= = = = = = =

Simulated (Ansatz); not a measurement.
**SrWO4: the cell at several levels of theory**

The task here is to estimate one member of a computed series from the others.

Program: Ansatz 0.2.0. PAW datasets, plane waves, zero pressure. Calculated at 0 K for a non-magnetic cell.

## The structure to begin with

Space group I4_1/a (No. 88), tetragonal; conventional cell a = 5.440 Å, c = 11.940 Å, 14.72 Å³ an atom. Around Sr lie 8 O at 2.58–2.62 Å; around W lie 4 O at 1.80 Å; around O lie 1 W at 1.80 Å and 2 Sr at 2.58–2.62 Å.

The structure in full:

= = = = = = =

WORK ORDER: No line may be skipped. Transcribe the listing above exactly.

EXERCISE RESULT:
Simulated (Ansatz); not a measurement.
**SrWO4: the cell at several levels of theory**

The task here is to estimate one member of a computed series from the others.

Program: Ansatz 0.2.0. PAW datasets, plane waves, zero pressure. Calculated at 0 K for a non-magnetic cell.

## The structure to begin with

Space group I4_1/a (No. 88), tetragonal; conventional cell a = 5.440 Å, c = 11.940 Å, 14.72 Å³ an atom. Around Sr lie 8 O at 2.58–2.62 Å; around W lie 4 O at 1.80 Å; around O lie 1 W at 1.80 Å and 2 Sr at 2.58–2.62 Å.

The structure in full:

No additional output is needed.